┄┄┄┄┄┄

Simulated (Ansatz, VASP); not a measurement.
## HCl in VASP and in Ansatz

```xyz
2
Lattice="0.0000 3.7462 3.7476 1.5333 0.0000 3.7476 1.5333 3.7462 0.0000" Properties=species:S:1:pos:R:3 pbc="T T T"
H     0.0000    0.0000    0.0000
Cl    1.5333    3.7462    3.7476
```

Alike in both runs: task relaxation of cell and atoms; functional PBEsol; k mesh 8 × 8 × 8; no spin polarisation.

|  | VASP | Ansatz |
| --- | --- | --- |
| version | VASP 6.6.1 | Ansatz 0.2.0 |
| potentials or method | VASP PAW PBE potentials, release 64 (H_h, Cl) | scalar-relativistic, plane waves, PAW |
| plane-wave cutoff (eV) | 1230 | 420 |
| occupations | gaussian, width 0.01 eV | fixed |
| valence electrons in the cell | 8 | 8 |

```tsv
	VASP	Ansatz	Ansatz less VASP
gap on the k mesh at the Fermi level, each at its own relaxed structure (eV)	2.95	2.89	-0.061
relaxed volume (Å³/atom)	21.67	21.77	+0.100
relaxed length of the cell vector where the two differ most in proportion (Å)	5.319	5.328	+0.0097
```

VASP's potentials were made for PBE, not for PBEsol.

┄┄┄┄┄┄

*Task item*
Repeat back the data above, exact to the last character.

*Answer section*
Simulated (Ansatz, VASP); not a measurement.
## HCl in VASP and in Ansatz

```xyz
2
Lattice="0.0000 3.7462 3.7476 1.5333 0.0000 3.7476 1.5333 3.7462 0.0000" Properties=species:S:1:pos:R:3 pbc="T T T"
H     0.0000    0.0000    0.0000
Cl    1.5333    3.7462    3.7476
```

Alike in both runs: task relaxation of cell and atoms; functional PBEsol; k mesh 8 × 8 × 8; no spin polarisation.

|  | VASP | Ansatz |
| --- | --- | --- |
| version | VASP 6.6.1 | Ansatz 0.2.0 |
| potentials or method | VASP PAW PBE potentials, release 64 (H_h, Cl) | scalar-relativistic, plane waves, PAW |
| plane-wave cutoff (eV) | 1230 | 420 |
| occupations | gaussian, width 0.01 eV | fixed |
| valence electrons in the cell | 8 | 8 |

```tsv
	VASP	Ansatz	Ansatz less VASP
gap on the k mesh at the Fermi level, each at its own relaxed structure (eV)	2.95	2.89	-0.061
relaxed volume (Å³/atom)	21.67	21.77	+0.100
relaxed length of the cell vector where the two differ most in proportion (Å)	5.319	5.328	+0.0097
```

VASP's potentials were made for PBE, not for PBEsol.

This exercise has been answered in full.